> ACTION ITEM: Set down the listing below verbatim, but only from its first line through the line containing "Attenuation lengths: 1.52".

> DATASET RECORDS:
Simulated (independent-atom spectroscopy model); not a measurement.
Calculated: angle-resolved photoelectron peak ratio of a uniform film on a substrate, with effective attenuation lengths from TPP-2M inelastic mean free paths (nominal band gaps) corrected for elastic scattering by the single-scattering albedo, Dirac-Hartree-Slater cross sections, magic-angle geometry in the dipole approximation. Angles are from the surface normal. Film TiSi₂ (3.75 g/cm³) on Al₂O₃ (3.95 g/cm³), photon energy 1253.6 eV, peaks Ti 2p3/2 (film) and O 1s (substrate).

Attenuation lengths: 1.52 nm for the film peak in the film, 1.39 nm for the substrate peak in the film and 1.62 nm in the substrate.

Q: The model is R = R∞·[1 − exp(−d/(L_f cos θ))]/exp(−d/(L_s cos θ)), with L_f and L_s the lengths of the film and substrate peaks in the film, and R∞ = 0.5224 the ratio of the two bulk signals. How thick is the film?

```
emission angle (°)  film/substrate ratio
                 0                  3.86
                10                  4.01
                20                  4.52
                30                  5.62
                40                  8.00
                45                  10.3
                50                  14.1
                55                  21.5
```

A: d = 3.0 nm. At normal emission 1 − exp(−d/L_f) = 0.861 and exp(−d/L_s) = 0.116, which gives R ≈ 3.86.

> ANSWER SECTION:
Simulated (independent-atom spectroscopy model); not a measurement.
Calculated: angle-resolved photoelectron peak ratio of a uniform film on a substrate, with effective attenuation lengths from TPP-2M inelastic mean free paths (nominal band gaps) corrected for elastic scattering by the single-scattering albedo, Dirac-Hartree-Slater cross sections, magic-angle geometry in the dipole approximation. Angles are from the surface normal. Film TiSi₂ (3.75 g/cm³) on Al₂O₃ (3.95 g/cm³), photon energy 1253.6 eV, peaks Ti 2p3/2 (film) and O 1s (substrate).

Attenuation lengths: 1.52 nm for the film peak in the film, 1.39 nm for the substrate peak in the film and 1.62 nm in the substrate.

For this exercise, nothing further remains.